*WORK ITEM*. Copy exactly the lines of the material below, starting with the first and including the line that holds "## 1. Set-up".

*MATERIAL SUPPLIED*.
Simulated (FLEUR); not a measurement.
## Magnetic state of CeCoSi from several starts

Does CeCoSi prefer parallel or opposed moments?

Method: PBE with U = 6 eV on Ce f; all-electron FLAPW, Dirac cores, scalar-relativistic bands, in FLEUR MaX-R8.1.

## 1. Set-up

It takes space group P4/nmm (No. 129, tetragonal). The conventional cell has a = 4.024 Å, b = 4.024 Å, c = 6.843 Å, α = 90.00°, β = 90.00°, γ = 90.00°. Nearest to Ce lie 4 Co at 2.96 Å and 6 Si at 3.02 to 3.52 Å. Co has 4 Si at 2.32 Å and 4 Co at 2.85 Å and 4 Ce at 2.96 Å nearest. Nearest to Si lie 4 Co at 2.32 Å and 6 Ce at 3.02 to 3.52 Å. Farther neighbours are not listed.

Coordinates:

*ANSWER AREA*.
Simulated (FLEUR); not a measurement.
## Magnetic state of CeCoSi from several starts

Does CeCoSi prefer parallel or opposed moments?

Method: PBE with U = 6 eV on Ce f; all-electron FLAPW, Dirac cores, scalar-relativistic bands, in FLEUR MaX-R8.1.

## 1. Set-up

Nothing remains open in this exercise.